* * * * *

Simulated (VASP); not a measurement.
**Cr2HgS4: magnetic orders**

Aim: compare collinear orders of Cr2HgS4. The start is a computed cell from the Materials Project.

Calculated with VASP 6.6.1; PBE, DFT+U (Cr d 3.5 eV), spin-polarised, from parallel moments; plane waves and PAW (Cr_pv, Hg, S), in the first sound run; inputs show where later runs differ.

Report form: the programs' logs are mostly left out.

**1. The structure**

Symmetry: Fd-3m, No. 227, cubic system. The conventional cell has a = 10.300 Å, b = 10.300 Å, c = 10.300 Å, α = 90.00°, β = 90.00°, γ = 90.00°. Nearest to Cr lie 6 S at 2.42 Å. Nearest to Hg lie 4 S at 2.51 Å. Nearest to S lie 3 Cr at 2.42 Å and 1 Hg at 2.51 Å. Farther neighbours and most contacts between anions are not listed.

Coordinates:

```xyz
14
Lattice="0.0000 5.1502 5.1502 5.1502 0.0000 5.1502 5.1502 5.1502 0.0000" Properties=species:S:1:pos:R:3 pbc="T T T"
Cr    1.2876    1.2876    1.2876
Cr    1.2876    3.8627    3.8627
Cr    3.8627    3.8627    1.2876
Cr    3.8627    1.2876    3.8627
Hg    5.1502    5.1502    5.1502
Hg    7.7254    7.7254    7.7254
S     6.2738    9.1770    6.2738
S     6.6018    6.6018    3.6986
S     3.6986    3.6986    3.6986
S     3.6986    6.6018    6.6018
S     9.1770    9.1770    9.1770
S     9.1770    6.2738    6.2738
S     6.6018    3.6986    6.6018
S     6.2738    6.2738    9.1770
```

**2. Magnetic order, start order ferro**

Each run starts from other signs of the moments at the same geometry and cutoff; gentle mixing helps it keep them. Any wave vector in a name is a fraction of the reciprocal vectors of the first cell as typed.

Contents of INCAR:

* * * * *

Requirement » Restate verbatim the first line above and all lines after it through the line containing "Aim: compare collinear"; omit the rest.

Answer area »
Simulated (VASP); not a measurement.
**Cr2HgS4: magnetic orders**

Aim: compare collinear orders of Cr2HgS4. The start is a computed cell from the Materials Project.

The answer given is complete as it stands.